Start of Material provided

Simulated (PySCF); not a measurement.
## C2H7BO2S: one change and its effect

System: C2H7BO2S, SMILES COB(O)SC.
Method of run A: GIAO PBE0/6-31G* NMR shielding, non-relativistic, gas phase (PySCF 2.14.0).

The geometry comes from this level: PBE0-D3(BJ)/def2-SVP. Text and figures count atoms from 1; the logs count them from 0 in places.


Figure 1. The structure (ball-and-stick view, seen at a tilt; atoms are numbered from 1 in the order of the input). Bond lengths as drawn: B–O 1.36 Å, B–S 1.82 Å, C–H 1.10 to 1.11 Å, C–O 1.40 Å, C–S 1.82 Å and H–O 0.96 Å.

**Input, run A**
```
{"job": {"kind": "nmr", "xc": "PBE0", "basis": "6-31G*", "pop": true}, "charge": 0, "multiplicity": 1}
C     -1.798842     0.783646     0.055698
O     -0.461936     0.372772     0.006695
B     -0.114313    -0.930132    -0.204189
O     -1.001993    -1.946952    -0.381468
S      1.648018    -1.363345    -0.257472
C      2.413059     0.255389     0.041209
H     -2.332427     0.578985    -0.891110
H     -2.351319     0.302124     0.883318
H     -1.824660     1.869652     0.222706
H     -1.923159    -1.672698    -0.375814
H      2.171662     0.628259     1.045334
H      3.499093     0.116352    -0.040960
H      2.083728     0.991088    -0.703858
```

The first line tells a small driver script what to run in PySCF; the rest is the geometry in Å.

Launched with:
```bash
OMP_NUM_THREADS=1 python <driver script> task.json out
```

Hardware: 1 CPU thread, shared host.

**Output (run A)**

End of Material provided

* Activity *
Print all of the entries exactly as they appear.

* Response area *
Simulated (PySCF); not a measurement.
## C2H7BO2S: one change and its effect

System: C2H7BO2S, SMILES COB(O)SC.
Method of run A: GIAO PBE0/6-31G* NMR shielding, non-relativistic, gas phase (PySCF 2.14.0).

The geometry comes from this level: PBE0-D3(BJ)/def2-SVP. Text and figures count atoms from 1; the logs count them from 0 in places.


Figure 1. The structure (ball-and-stick view, seen at a tilt; atoms are numbered from 1 in the order of the input). Bond lengths as drawn: B–O 1.36 Å, B–S 1.82 Å, C–H 1.10 to 1.11 Å, C–O 1.40 Å, C–S 1.82 Å and H–O 0.96 Å.

**Input, run A**
```
{"job": {"kind": "nmr", "xc": "PBE0", "basis": "6-31G*", "pop": true}, "charge": 0, "multiplicity": 1}
C     -1.798842     0.783646     0.055698
O     -0.461936     0.372772     0.006695
B     -0.114313    -0.930132    -0.204189
O     -1.001993    -1.946952    -0.381468
S      1.648018    -1.363345    -0.257472
C      2.413059     0.255389     0.041209
H     -2.332427     0.578985    -0.891110
H     -2.351319     0.302124     0.883318
H     -1.824660     1.869652     0.222706
H     -1.923159    -1.672698    -0.375814
H      2.171662     0.628259     1.045334
H      3.499093     0.116352    -0.040960
H      2.083728     0.991088    -0.703858
```

The first line tells a small driver script what to run in PySCF; the rest is the geometry in Å.

Launched with:
```bash
OMP_NUM_THREADS=1 python <driver script> task.json out
```

Hardware: 1 CPU thread, shared host.

**Output (run A)**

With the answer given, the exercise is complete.